## Work order
Print out the records precisely, keeping each line identical to its source.

## Data for analysis
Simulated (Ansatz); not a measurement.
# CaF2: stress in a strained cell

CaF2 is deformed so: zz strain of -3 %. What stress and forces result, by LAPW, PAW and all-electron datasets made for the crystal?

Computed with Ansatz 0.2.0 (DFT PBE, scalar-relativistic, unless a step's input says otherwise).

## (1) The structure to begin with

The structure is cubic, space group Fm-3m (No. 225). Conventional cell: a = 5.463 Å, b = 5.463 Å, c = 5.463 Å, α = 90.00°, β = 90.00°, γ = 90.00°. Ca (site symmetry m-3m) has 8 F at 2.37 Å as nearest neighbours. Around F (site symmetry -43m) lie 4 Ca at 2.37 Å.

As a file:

## Worked solution
Simulated (Ansatz); not a measurement.
# CaF2: stress in a strained cell

CaF2 is deformed so: zz strain of -3 %. What stress and forces result, by LAPW, PAW and all-electron datasets made for the crystal?

Computed with Ansatz 0.2.0 (DFT PBE, scalar-relativistic, unless a step's input says otherwise).

## (1) The structure to begin with

The structure is cubic, space group Fm-3m (No. 225). Conventional cell: a = 5.463 Å, b = 5.463 Å, c = 5.463 Å, α = 90.00°, β = 90.00°, γ = 90.00°. Ca (site symmetry m-3m) has 8 F at 2.37 Å as nearest neighbours. Around F (site symmetry -43m) lie 4 Ca at 2.37 Å.

As a file:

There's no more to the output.